## Work task
If a line comes after the one containing "The depth is", leave it out; copy every line before it, and that line too, exactly as written, starting from the first line of the entries.

## Given records
※

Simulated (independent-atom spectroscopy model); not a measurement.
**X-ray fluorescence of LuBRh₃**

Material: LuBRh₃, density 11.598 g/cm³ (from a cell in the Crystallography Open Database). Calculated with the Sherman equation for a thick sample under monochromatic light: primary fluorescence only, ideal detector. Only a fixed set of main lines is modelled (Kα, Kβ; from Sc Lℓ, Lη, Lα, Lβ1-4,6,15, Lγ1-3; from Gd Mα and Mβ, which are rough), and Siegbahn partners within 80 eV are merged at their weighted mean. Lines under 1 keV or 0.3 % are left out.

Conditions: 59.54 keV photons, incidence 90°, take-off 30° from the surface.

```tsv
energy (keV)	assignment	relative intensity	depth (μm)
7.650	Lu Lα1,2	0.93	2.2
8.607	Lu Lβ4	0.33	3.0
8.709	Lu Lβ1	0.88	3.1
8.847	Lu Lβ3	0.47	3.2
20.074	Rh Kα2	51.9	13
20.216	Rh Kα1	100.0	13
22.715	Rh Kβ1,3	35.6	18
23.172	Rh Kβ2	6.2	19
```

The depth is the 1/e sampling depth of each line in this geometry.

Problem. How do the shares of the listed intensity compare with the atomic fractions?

※

## Exercise output
Simulated (independent-atom spectroscopy model); not a measurement.
**X-ray fluorescence of LuBRh₃**

Material: LuBRh₃, density 11.598 g/cm³ (from a cell in the Crystallography Open Database). Calculated with the Sherman equation for a thick sample under monochromatic light: primary fluorescence only, ideal detector. Only a fixed set of main lines is modelled (Kα, Kβ; from Sc Lℓ, Lη, Lα, Lβ1-4,6,15, Lγ1-3; from Gd Mα and Mβ, which are rough), and Siegbahn partners within 80 eV are merged at their weighted mean. Lines under 1 keV or 0.3 % are left out.

Conditions: 59.54 keV photons, incidence 90°, take-off 30° from the surface.

```tsv
energy (keV)	assignment	relative intensity	depth (μm)
7.650	Lu Lα1,2	0.93	2.2
8.607	Lu Lβ4	0.33	3.0
8.709	Lu Lβ1	0.88	3.1
8.847	Lu Lβ3	0.47	3.2
20.074	Rh Kα2	51.9	13
20.216	Rh Kα1	100.0	13
22.715	Rh Kβ1,3	35.6	18
23.172	Rh Kβ2	6.2	19
```

The depth is the 1/e sampling depth of each line in this geometry.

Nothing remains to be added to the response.